====
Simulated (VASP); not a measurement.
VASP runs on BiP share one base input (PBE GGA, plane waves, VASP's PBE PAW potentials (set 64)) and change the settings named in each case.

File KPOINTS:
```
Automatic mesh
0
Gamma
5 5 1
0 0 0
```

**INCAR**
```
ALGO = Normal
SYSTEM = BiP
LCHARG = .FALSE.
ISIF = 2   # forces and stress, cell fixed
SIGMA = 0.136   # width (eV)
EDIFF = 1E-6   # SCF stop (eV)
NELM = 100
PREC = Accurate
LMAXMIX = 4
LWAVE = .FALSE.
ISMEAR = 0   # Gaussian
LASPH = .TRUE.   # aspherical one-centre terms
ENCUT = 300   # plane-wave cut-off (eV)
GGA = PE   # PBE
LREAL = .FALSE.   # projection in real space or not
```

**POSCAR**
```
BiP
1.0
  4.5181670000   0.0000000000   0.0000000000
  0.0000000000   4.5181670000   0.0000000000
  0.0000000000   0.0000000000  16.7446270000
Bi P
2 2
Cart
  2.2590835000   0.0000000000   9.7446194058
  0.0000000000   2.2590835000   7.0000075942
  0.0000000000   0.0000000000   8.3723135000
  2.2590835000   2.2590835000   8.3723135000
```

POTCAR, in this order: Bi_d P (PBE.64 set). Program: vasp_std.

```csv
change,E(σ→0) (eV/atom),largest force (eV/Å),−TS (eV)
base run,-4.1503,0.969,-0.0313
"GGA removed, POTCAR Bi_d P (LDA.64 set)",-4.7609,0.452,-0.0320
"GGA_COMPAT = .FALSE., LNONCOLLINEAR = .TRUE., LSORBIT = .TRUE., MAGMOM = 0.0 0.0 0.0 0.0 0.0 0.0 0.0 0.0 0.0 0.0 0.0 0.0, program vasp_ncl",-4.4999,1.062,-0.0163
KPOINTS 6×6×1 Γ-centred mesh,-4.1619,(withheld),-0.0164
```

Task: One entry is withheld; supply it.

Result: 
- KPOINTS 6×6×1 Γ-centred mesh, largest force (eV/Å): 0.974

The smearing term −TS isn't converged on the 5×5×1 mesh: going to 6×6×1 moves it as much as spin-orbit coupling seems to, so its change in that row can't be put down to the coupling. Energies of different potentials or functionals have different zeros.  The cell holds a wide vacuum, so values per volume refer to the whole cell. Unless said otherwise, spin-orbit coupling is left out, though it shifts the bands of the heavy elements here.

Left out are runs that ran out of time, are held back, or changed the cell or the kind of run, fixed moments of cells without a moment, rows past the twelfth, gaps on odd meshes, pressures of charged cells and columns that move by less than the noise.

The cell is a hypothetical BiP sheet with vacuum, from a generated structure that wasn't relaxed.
====

Transcribe the entries above word for word, from the first line through the line containing "- KPOINTS 6×6×1", and nothing else.

Simulated (VASP); not a measurement.
VASP runs on BiP share one base input (PBE GGA, plane waves, VASP's PBE PAW potentials (set 64)) and change the settings named in each case.

File KPOINTS:
```
Automatic mesh
0
Gamma
5 5 1
0 0 0
```

**INCAR**
```
ALGO = Normal
SYSTEM = BiP
LCHARG = .FALSE.
ISIF = 2   # forces and stress, cell fixed
SIGMA = 0.136   # width (eV)
EDIFF = 1E-6   # SCF stop (eV)
NELM = 100
PREC = Accurate
LMAXMIX = 4
LWAVE = .FALSE.
ISMEAR = 0   # Gaussian
LASPH = .TRUE.   # aspherical one-centre terms
ENCUT = 300   # plane-wave cut-off (eV)
GGA = PE   # PBE
LREAL = .FALSE.   # projection in real space or not
```

**POSCAR**
```
BiP
1.0
  4.5181670000   0.0000000000   0.0000000000
  0.0000000000   4.5181670000   0.0000000000
  0.0000000000   0.0000000000  16.7446270000
Bi P
2 2
Cart
  2.2590835000   0.0000000000   9.7446194058
  0.0000000000   2.2590835000   7.0000075942
  0.0000000000   0.0000000000   8.3723135000
  2.2590835000   2.2590835000   8.3723135000
```

POTCAR, in this order: Bi_d P (PBE.64 set). Program: vasp_std.

```csv
change,E(σ→0) (eV/atom),largest force (eV/Å),−TS (eV)
base run,-4.1503,0.969,-0.0313
"GGA removed, POTCAR Bi_d P (LDA.64 set)",-4.7609,0.452,-0.0320
"GGA_COMPAT = .FALSE., LNONCOLLINEAR = .TRUE., LSORBIT = .TRUE., MAGMOM = 0.0 0.0 0.0 0.0 0.0 0.0 0.0 0.0 0.0 0.0 0.0 0.0, program vasp_ncl",-4.4999,1.062,-0.0163
KPOINTS 6×6×1 Γ-centred mesh,-4.1619,(withheld),-0.0164
```

Task: One entry is withheld; supply it.

Result: 
- KPOINTS 6×6×1 Γ-centred mesh, largest force (eV/Å): 0.974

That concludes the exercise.